Task item
Copy exactly the lines of the material below, starting with the first and including the line that holds "symmetry | x | y | z |".

Data section
....
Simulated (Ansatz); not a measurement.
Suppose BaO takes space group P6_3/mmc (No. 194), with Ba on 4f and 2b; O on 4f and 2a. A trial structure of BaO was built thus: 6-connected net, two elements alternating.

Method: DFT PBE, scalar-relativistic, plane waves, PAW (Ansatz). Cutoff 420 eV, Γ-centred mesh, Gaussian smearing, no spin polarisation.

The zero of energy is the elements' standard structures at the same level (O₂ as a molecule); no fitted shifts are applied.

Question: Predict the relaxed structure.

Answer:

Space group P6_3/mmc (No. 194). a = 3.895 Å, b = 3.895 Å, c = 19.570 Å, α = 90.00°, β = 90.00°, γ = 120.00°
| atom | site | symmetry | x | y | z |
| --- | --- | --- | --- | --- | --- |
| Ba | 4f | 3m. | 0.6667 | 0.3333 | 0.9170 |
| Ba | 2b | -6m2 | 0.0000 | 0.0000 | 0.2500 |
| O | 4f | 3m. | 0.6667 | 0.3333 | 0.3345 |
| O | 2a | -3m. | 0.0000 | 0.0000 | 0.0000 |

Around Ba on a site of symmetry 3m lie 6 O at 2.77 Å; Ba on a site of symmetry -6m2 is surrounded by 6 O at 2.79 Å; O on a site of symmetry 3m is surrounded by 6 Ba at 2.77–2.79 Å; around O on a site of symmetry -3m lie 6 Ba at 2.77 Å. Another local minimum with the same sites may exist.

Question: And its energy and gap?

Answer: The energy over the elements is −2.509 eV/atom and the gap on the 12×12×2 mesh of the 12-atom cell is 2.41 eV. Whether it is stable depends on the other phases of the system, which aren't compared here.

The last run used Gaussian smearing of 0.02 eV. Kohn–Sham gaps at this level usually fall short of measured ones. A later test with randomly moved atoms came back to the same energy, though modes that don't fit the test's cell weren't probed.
....

Response area
Simulated (Ansatz); not a measurement.
Suppose BaO takes space group P6_3/mmc (No. 194), with Ba on 4f and 2b; O on 4f and 2a. A trial structure of BaO was built thus: 6-connected net, two elements alternating.

Method: DFT PBE, scalar-relativistic, plane waves, PAW (Ansatz). Cutoff 420 eV, Γ-centred mesh, Gaussian smearing, no spin polarisation.

The zero of energy is the elements' standard structures at the same level (O₂ as a molecule); no fitted shifts are applied.

Question: Predict the relaxed structure.

Answer:

Space group P6_3/mmc (No. 194). a = 3.895 Å, b = 3.895 Å, c = 19.570 Å, α = 90.00°, β = 90.00°, γ = 120.00°
| atom | site | symmetry | x | y | z |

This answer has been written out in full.